Data provided Start Marker

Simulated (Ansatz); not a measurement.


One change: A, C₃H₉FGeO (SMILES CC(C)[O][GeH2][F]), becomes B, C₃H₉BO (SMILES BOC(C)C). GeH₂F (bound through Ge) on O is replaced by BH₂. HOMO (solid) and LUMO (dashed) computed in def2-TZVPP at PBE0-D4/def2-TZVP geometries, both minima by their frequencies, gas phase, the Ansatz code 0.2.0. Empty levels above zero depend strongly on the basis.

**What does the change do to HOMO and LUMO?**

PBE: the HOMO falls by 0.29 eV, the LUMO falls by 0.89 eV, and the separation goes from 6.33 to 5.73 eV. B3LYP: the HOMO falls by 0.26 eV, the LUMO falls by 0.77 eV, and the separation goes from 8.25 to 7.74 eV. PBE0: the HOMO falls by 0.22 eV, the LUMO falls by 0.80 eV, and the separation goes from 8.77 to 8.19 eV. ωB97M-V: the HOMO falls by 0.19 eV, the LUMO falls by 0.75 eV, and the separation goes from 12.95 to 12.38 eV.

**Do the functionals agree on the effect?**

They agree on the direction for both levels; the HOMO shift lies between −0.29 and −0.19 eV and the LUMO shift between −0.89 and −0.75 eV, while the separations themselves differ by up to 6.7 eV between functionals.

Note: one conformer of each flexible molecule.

Data provided End Marker

## Assigned task
Transcribe all the material, keeping each word as it is.

## Exercise response
Simulated (Ansatz); not a measurement.


One change: A, C₃H₉FGeO (SMILES CC(C)[O][GeH2][F]), becomes B, C₃H₉BO (SMILES BOC(C)C). GeH₂F (bound through Ge) on O is replaced by BH₂. HOMO (solid) and LUMO (dashed) computed in def2-TZVPP at PBE0-D4/def2-TZVP geometries, both minima by their frequencies, gas phase, the Ansatz code 0.2.0. Empty levels above zero depend strongly on the basis.

**What does the change do to HOMO and LUMO?**

PBE: the HOMO falls by 0.29 eV, the LUMO falls by 0.89 eV, and the separation goes from 6.33 to 5.73 eV. B3LYP: the HOMO falls by 0.26 eV, the LUMO falls by 0.77 eV, and the separation goes from 8.25 to 7.74 eV. PBE0: the HOMO falls by 0.22 eV, the LUMO falls by 0.80 eV, and the separation goes from 8.77 to 8.19 eV. ωB97M-V: the HOMO falls by 0.19 eV, the LUMO falls by 0.75 eV, and the separation goes from 12.95 to 12.38 eV.

**Do the functionals agree on the effect?**

They agree on the direction for both levels; the HOMO shift lies between −0.29 and −0.19 eV and the LUMO shift between −0.89 and −0.75 eV, while the separations themselves differ by up to 6.7 eV between functionals.

Note: one conformer of each flexible molecule.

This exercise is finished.